..........

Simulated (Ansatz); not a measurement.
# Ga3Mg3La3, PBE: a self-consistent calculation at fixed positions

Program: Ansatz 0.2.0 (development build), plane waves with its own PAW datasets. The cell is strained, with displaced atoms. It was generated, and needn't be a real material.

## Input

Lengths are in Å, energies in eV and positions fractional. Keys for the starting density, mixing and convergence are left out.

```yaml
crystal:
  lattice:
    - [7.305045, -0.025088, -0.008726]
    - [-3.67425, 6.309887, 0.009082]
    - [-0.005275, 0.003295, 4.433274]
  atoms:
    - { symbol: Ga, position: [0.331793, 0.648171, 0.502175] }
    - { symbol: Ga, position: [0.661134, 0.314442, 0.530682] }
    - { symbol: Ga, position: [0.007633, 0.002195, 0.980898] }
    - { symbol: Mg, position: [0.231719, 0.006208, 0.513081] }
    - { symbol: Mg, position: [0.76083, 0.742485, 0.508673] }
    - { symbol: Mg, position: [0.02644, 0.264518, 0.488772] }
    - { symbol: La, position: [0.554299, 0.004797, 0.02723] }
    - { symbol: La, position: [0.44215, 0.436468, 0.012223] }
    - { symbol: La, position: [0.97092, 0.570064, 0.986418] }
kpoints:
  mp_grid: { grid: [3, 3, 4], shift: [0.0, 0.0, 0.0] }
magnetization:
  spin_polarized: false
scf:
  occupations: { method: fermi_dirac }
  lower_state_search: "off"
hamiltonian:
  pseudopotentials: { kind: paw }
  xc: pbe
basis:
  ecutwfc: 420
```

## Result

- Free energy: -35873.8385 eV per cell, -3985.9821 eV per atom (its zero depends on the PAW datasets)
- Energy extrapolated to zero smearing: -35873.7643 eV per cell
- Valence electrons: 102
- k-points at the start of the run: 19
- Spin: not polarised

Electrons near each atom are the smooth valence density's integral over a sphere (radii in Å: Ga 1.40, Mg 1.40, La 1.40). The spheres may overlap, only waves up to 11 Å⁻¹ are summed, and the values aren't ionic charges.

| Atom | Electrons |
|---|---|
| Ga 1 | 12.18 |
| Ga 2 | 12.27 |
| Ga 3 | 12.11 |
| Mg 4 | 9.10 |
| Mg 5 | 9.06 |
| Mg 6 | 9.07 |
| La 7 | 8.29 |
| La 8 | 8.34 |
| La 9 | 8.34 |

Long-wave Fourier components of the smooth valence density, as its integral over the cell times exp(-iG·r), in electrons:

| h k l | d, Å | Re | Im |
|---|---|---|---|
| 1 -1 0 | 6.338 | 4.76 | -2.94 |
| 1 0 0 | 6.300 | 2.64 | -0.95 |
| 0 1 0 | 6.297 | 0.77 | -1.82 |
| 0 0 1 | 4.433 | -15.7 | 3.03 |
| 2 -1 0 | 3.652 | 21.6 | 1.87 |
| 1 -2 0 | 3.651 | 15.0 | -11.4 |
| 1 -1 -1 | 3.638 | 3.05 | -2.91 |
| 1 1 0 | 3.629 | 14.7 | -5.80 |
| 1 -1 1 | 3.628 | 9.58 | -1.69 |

..........

◆ ASSIGNMENT ◆
Using only the entries above, output the line with "3.05 | -2.91 |", the line with "14.7 | -5.80 |", and all lines between them, exactly as they stand.

◆ ANSWER SECTION ◆
| 1 -1 -1 | 3.638 | 3.05 | -2.91 |
| 1 1 0 | 3.629 | 14.7 | -5.80 |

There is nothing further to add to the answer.